--- Data for review ---
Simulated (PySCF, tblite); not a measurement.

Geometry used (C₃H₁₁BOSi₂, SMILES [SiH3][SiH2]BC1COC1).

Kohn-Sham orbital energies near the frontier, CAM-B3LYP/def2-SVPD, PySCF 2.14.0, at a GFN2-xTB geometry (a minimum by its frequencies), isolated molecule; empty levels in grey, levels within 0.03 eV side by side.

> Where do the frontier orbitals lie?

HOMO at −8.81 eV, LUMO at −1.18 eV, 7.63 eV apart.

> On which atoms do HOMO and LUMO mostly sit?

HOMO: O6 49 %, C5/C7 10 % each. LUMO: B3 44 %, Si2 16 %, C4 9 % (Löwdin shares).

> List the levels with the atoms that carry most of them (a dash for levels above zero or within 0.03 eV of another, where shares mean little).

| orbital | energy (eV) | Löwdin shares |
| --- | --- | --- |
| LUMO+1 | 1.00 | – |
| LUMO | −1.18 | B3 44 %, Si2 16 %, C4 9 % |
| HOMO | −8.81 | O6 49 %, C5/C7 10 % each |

--- Work request ---
Word for word, set down every line of the material above.

--- Problem solution ---
Simulated (PySCF, tblite); not a measurement.

Geometry used (C₃H₁₁BOSi₂, SMILES [SiH3][SiH2]BC1COC1).

Kohn-Sham orbital energies near the frontier, CAM-B3LYP/def2-SVPD, PySCF 2.14.0, at a GFN2-xTB geometry (a minimum by its frequencies), isolated molecule; empty levels in grey, levels within 0.03 eV side by side.

> Where do the frontier orbitals lie?

HOMO at −8.81 eV, LUMO at −1.18 eV, 7.63 eV apart.

> On which atoms do HOMO and LUMO mostly sit?

HOMO: O6 49 %, C5/C7 10 % each. LUMO: B3 44 %, Si2 16 %, C4 9 % (Löwdin shares).

> List the levels with the atoms that carry most of them (a dash for levels above zero or within 0.03 eV of another, where shares mean little).

| orbital | energy (eV) | Löwdin shares |
| --- | --- | --- |
| LUMO+1 | 1.00 | – |
| LUMO | −1.18 | B3 44 %, Si2 16 %, C4 9 % |
| HOMO | −8.81 | O6 49 %, C5/C7 10 % each |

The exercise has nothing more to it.